(Supplied records Opens)

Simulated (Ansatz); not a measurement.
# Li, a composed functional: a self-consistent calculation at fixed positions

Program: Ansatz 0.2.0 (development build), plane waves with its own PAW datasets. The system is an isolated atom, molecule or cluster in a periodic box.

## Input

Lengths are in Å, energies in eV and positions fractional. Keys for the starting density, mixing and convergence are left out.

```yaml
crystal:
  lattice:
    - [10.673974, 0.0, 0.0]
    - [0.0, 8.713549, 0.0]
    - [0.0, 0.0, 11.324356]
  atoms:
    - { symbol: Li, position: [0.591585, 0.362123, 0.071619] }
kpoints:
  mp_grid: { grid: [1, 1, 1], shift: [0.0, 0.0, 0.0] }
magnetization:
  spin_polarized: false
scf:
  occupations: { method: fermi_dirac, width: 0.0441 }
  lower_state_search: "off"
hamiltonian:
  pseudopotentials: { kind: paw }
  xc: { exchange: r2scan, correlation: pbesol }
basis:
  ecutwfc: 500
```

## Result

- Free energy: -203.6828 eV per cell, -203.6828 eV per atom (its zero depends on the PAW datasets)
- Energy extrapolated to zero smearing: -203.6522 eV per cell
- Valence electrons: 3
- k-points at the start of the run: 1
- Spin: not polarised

(Supplied records Closes)

#### Work item:
Print all the data above word for word.

#### Answer box:
Simulated (Ansatz); not a measurement.
# Li, a composed functional: a self-consistent calculation at fixed positions

Program: Ansatz 0.2.0 (development build), plane waves with its own PAW datasets. The system is an isolated atom, molecule or cluster in a periodic box.

## Input

Lengths are in Å, energies in eV and positions fractional. Keys for the starting density, mixing and convergence are left out.

```yaml
crystal:
  lattice:
    - [10.673974, 0.0, 0.0]
    - [0.0, 8.713549, 0.0]
    - [0.0, 0.0, 11.324356]
  atoms:
    - { symbol: Li, position: [0.591585, 0.362123, 0.071619] }
kpoints:
  mp_grid: { grid: [1, 1, 1], shift: [0.0, 0.0, 0.0] }
magnetization:
  spin_polarized: false
scf:
  occupations: { method: fermi_dirac, width: 0.0441 }
  lower_state_search: "off"
hamiltonian:
  pseudopotentials: { kind: paw }
  xc: { exchange: r2scan, correlation: pbesol }
basis:
  ecutwfc: 500
```

## Result

- Free energy: -203.6828 eV per cell, -203.6828 eV per atom (its zero depends on the PAW datasets)
- Energy extrapolated to zero smearing: -203.6522 eV per cell
- Valence electrons: 3
- k-points at the start of the run: 1
- Spin: not polarised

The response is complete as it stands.